> [Dataset content]:
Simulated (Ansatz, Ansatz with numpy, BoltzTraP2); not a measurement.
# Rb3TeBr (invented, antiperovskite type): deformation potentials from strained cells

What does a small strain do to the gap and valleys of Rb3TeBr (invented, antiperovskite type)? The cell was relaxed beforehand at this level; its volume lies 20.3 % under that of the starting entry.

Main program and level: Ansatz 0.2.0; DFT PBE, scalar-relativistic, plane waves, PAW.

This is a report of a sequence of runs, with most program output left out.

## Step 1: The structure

> [Task item]:
From the first line to the last, return the records unchanged.

> [Solution]:
Simulated (Ansatz, Ansatz with numpy, BoltzTraP2); not a measurement.
# Rb3TeBr (invented, antiperovskite type): deformation potentials from strained cells

What does a small strain do to the gap and valleys of Rb3TeBr (invented, antiperovskite type)? The cell was relaxed beforehand at this level; its volume lies 20.3 % under that of the starting entry.

Main program and level: Ansatz 0.2.0; DFT PBE, scalar-relativistic, plane waves, PAW.

This is a report of a sequence of runs, with most program output left out.

## Step 1: The structure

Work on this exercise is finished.